-----

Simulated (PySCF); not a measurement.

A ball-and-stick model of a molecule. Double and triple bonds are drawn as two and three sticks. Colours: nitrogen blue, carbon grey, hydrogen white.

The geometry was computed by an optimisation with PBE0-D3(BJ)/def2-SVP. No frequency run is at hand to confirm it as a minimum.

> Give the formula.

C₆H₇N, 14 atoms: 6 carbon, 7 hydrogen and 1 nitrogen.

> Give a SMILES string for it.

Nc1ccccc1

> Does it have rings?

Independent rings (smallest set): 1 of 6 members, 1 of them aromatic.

-----

Requirement: Restate every record exactly, leaving nothing out.

Exercise solution:
Simulated (PySCF); not a measurement.

A ball-and-stick model of a molecule. Double and triple bonds are drawn as two and three sticks. Colours: nitrogen blue, carbon grey, hydrogen white.

The geometry was computed by an optimisation with PBE0-D3(BJ)/def2-SVP. No frequency run is at hand to confirm it as a minimum.

> Give the formula.

C₆H₇N, 14 atoms: 6 carbon, 7 hydrogen and 1 nitrogen.

> Give a SMILES string for it.

Nc1ccccc1

> Does it have rings?

Independent rings (smallest set): 1 of 6 members, 1 of them aromatic.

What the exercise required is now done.